◆ Exercise
Please print every line of the listing, unchanged.

◆ The data
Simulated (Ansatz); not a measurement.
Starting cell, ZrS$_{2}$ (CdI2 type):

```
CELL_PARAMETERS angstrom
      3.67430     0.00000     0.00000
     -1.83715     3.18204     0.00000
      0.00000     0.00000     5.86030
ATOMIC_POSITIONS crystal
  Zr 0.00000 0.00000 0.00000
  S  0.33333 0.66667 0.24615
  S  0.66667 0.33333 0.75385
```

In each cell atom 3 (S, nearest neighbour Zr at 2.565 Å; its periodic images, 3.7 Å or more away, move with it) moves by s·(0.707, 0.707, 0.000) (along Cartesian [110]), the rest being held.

◆ Written reply
Simulated (Ansatz); not a measurement.
Starting cell, ZrS$_{2}$ (CdI2 type):

```
CELL_PARAMETERS angstrom
      3.67430     0.00000     0.00000
     -1.83715     3.18204     0.00000
      0.00000     0.00000     5.86030
ATOMIC_POSITIONS crystal
  Zr 0.00000 0.00000 0.00000
  S  0.33333 0.66667 0.24615
  S  0.66667 0.33333 0.75385
```

In each cell atom 3 (S, nearest neighbour Zr at 2.565 Å; its periodic images, 3.7 Å or more away, move with it) moves by s·(0.707, 0.707, 0.000) (along Cartesian [110]), the rest being held.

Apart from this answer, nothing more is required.